ASSIGNED TASK: Give the records again in full, exactly as written.

[[ RECORDED INFORMATION, beginning ]]

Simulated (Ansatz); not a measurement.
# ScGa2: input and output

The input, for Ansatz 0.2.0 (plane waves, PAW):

[[ RECORDED INFORMATION, end ]]

PROBLEM SOLUTION:
Simulated (Ansatz); not a measurement.
# ScGa2: input and output

The input, for Ansatz 0.2.0 (plane waves, PAW):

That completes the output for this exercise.